* ACTION ITEM *
Your response should be the listing below, repeated exactly and in full.

* DATA RECORDS *
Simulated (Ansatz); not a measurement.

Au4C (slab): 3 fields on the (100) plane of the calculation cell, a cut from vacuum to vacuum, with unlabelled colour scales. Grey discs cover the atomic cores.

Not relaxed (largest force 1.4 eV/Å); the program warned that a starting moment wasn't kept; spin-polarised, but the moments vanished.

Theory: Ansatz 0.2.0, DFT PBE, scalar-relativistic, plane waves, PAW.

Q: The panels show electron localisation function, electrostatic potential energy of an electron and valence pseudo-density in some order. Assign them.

* EXERCISE RESPONSE *
Simulated (Ansatz); not a measurement.

Au4C (slab): 3 fields on the (100) plane of the calculation cell, a cut from vacuum to vacuum, with unlabelled colour scales. Grey discs cover the atomic cores.

Not relaxed (largest force 1.4 eV/Å); the program warned that a starting moment wasn't kept; spin-polarised, but the moments vanished.

Theory: Ansatz 0.2.0, DFT PBE, scalar-relativistic, plane waves, PAW.

Q: The panels show electron localisation function, electrostatic potential energy of an electron and valence pseudo-density in some order. Assign them.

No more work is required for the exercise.